- ASSIGNED TASK -
Retype the material so that each line matches the original exactly.

- DATA TO EXAMINE -
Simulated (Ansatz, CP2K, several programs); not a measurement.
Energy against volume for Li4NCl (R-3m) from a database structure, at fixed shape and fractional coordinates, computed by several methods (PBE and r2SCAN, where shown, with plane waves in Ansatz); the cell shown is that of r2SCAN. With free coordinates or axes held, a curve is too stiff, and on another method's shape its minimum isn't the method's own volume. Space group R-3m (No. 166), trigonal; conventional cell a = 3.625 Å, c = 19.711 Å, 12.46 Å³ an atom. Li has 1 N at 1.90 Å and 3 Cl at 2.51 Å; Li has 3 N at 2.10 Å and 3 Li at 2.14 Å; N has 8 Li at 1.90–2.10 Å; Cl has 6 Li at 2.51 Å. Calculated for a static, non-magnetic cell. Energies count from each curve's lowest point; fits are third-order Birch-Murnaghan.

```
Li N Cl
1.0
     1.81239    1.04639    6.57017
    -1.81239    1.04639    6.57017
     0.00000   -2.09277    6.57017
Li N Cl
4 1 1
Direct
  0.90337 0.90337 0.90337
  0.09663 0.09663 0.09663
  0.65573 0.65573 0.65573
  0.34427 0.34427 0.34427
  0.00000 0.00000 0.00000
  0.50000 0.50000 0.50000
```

- WRITTEN ANSWER -
Simulated (Ansatz, CP2K, several programs); not a measurement.
Energy against volume for Li4NCl (R-3m) from a database structure, at fixed shape and fractional coordinates, computed by several methods (PBE and r2SCAN, where shown, with plane waves in Ansatz); the cell shown is that of r2SCAN. With free coordinates or axes held, a curve is too stiff, and on another method's shape its minimum isn't the method's own volume. Space group R-3m (No. 166), trigonal; conventional cell a = 3.625 Å, c = 19.711 Å, 12.46 Å³ an atom. Li has 1 N at 1.90 Å and 3 Cl at 2.51 Å; Li has 3 N at 2.10 Å and 3 Li at 2.14 Å; N has 8 Li at 1.90–2.10 Å; Cl has 6 Li at 2.51 Å. Calculated for a static, non-magnetic cell. Energies count from each curve's lowest point; fits are third-order Birch-Murnaghan.

```
Li N Cl
1.0
     1.81239    1.04639    6.57017
    -1.81239    1.04639    6.57017
     0.00000   -2.09277    6.57017
Li N Cl
4 1 1
Direct
  0.90337 0.90337 0.90337
  0.09663 0.09663 0.09663
  0.65573 0.65573 0.65573
  0.34427 0.34427 0.34427
  0.00000 0.00000 0.00000
  0.50000 0.50000 0.50000
```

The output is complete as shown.